* _Source data_
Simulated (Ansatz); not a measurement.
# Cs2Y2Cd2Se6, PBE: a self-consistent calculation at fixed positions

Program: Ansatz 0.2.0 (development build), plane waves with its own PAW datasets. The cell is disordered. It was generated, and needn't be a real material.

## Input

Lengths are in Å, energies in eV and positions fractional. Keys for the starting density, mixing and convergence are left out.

* _Exercise_
Output each entry precisely as given.

* _Your solution_
Simulated (Ansatz); not a measurement.
# Cs2Y2Cd2Se6, PBE: a self-consistent calculation at fixed positions

Program: Ansatz 0.2.0 (development build), plane waves with its own PAW datasets. The cell is disordered. It was generated, and needn't be a real material.

## Input

Lengths are in Å, energies in eV and positions fractional. Keys for the starting density, mixing and convergence are left out.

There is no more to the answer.